Work order: Your task is to restate the data word for word.

Records shown:
——
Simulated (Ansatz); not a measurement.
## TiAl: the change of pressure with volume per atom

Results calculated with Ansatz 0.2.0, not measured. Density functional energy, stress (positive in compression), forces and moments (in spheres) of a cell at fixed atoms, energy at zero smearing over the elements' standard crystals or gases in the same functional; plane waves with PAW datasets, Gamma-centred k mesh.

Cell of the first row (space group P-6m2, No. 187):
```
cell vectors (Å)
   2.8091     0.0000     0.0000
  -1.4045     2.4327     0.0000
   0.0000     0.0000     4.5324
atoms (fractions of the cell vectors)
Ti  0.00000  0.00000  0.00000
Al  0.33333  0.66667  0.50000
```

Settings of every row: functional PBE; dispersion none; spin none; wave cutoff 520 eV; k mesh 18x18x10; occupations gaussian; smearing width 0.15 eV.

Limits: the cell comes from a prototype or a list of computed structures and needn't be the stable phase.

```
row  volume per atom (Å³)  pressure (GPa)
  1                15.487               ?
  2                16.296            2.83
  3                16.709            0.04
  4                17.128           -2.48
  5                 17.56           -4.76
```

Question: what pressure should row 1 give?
——

Your solution:
Simulated (Ansatz); not a measurement.
## TiAl: the change of pressure with volume per atom

Results calculated with Ansatz 0.2.0, not measured. Density functional energy, stress (positive in compression), forces and moments (in spheres) of a cell at fixed atoms, energy at zero smearing over the elements' standard crystals or gases in the same functional; plane waves with PAW datasets, Gamma-centred k mesh.

Cell of the first row (space group P-6m2, No. 187):
```
cell vectors (Å)
   2.8091     0.0000     0.0000
  -1.4045     2.4327     0.0000
   0.0000     0.0000     4.5324
atoms (fractions of the cell vectors)
Ti  0.00000  0.00000  0.00000
Al  0.33333  0.66667  0.50000
```

Settings of every row: functional PBE; dispersion none; spin none; wave cutoff 520 eV; k mesh 18x18x10; occupations gaussian; smearing width 0.15 eV.

Limits: the cell comes from a prototype or a list of computed structures and needn't be the stable phase.

```
row  volume per atom (Å³)  pressure (GPa)
  1                15.487               ?
  2                16.296            2.83
  3                16.709            0.04
  4                17.128           -2.48
  5                 17.56           -4.76
```

Question: what pressure should row 1 give?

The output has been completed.